- **WORK ORDER**
Please copy out the entries until you have copied the line that contains "Question: what pressure", beginning with the first line.

- **DATA LISTING**
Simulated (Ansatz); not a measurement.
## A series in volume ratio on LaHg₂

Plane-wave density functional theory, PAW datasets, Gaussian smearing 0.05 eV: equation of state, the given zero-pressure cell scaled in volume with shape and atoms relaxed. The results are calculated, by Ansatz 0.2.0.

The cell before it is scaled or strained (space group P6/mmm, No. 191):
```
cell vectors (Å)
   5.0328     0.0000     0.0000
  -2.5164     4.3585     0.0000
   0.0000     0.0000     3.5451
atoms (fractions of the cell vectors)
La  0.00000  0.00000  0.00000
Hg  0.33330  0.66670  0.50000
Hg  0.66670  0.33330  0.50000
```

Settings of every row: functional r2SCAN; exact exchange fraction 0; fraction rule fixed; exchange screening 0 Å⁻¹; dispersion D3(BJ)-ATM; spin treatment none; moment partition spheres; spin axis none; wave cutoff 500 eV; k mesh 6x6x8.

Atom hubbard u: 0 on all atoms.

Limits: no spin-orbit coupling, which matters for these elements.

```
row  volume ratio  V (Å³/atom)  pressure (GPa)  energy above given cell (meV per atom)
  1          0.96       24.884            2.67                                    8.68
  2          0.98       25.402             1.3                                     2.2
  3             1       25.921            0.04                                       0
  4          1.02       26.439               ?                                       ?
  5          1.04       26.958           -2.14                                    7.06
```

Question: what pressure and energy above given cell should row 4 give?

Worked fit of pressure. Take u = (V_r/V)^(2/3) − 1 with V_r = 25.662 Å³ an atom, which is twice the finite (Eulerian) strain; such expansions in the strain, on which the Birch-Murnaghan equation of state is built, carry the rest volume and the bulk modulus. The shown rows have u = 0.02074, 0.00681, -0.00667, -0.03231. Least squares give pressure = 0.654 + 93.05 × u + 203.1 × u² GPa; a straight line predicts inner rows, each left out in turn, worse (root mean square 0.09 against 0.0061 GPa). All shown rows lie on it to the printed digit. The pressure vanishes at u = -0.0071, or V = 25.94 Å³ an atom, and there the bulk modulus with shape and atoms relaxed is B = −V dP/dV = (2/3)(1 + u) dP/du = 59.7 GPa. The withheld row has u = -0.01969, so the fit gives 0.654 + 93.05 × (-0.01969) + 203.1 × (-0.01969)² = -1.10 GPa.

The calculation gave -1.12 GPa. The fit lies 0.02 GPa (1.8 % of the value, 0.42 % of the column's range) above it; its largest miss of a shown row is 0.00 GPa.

- **RESULT**
Simulated (Ansatz); not a measurement.
## A series in volume ratio on LaHg₂

Plane-wave density functional theory, PAW datasets, Gaussian smearing 0.05 eV: equation of state, the given zero-pressure cell scaled in volume with shape and atoms relaxed. The results are calculated, by Ansatz 0.2.0.

The cell before it is scaled or strained (space group P6/mmm, No. 191):
```
cell vectors (Å)
   5.0328     0.0000     0.0000
  -2.5164     4.3585     0.0000
   0.0000     0.0000     3.5451
atoms (fractions of the cell vectors)
La  0.00000  0.00000  0.00000
Hg  0.33330  0.66670  0.50000
Hg  0.66670  0.33330  0.50000
```

Settings of every row: functional r2SCAN; exact exchange fraction 0; fraction rule fixed; exchange screening 0 Å⁻¹; dispersion D3(BJ)-ATM; spin treatment none; moment partition spheres; spin axis none; wave cutoff 500 eV; k mesh 6x6x8.

Atom hubbard u: 0 on all atoms.

Limits: no spin-orbit coupling, which matters for these elements.

```
row  volume ratio  V (Å³/atom)  pressure (GPa)  energy above given cell (meV per atom)
  1          0.96       24.884            2.67                                    8.68
  2          0.98       25.402             1.3                                     2.2
  3             1       25.921            0.04                                       0
  4          1.02       26.439               ?                                       ?
  5          1.04       26.958           -2.14                                    7.06
```

Question: what pressure and energy above given cell should row 4 give?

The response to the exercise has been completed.